### Work order
Repeat exactly the lines of the entries below from the one with "Space group Cmc2_1" through the one with "How do energy", both ends included, and nothing else.

━━━ Data listing
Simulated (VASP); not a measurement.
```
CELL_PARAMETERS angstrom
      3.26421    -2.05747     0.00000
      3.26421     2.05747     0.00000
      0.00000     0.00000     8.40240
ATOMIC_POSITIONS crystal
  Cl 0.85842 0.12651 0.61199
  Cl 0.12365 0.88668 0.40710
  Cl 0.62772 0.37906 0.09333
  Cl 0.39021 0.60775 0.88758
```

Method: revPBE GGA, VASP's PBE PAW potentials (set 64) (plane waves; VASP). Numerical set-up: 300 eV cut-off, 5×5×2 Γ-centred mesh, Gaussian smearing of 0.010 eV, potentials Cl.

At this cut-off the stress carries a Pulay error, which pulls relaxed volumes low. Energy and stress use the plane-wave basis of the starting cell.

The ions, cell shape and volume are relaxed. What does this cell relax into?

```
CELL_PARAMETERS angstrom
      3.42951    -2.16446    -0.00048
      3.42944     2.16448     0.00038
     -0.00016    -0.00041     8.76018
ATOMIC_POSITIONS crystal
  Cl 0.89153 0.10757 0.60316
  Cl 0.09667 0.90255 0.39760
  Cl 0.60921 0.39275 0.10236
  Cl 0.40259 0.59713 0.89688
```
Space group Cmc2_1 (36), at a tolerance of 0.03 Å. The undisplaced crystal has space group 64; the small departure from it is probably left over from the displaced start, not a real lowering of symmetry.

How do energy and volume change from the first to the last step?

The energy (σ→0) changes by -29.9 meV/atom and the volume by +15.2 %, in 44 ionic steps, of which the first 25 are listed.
━━━━━━

### Task result
Space group Cmc2_1 (36), at a tolerance of 0.03 Å. The undisplaced crystal has space group 64; the small departure from it is probably left over from the displaced start, not a real lowering of symmetry.

How do energy and volume change from the first to the last step?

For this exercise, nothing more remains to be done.